▸ **RECORD EXCERPTS**:
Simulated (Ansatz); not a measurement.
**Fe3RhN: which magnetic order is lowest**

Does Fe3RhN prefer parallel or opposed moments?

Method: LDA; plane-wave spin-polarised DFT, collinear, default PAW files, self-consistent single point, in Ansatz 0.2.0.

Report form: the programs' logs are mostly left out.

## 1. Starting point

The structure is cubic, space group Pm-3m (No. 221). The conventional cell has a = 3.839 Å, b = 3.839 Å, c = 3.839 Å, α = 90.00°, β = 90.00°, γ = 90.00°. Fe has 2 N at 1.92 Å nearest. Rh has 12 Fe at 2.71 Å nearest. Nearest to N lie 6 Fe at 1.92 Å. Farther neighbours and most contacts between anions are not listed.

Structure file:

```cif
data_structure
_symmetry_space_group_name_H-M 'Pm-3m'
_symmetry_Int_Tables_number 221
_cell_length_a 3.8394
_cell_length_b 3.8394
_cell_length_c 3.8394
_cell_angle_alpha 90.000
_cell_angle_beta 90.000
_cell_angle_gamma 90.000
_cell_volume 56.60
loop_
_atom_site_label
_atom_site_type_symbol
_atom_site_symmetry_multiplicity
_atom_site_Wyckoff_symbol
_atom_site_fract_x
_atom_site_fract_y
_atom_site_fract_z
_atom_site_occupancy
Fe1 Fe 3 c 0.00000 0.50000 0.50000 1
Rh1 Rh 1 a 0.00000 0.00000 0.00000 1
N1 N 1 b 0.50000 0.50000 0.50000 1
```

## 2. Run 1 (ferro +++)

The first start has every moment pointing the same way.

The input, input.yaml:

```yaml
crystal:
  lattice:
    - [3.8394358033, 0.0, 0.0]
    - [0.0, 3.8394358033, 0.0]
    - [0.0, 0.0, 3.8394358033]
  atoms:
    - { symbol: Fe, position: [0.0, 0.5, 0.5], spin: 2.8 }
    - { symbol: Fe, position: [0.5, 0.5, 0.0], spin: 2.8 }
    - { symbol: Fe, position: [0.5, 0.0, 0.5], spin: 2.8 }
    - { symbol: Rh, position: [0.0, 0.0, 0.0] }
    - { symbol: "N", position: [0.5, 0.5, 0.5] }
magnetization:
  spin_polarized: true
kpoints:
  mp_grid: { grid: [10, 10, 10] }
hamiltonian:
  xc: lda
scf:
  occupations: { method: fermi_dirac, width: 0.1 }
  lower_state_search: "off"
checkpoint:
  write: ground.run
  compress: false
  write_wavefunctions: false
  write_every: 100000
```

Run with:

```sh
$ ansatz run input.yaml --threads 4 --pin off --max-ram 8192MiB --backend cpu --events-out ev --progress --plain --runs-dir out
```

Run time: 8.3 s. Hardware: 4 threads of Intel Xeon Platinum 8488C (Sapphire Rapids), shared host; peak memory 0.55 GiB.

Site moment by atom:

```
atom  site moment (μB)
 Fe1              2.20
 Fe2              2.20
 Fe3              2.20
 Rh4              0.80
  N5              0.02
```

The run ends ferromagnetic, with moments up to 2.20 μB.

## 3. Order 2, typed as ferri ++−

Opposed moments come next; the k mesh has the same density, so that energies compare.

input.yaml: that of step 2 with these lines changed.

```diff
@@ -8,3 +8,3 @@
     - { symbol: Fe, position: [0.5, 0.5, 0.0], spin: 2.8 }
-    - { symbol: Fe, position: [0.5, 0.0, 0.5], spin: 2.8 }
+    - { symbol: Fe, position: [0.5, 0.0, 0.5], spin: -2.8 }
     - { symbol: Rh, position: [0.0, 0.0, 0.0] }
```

▸ **REQUIREMENT**: In the data above, find the line with "Site moment by" and the line with "Opposed moments come". Retype both, plus every line between them, exactly.

▸ **EXERCISE RESPONSE**:
Site moment by atom:

```
atom  site moment (μB)
 Fe1              2.20
 Fe2              2.20
 Fe3              2.20
 Rh4              0.80
  N5              0.02
```

The run ends ferromagnetic, with moments up to 2.20 μB.

## 3. Order 2, typed as ferri ++−

Opposed moments come next; the k mesh has the same density, so that energies compare.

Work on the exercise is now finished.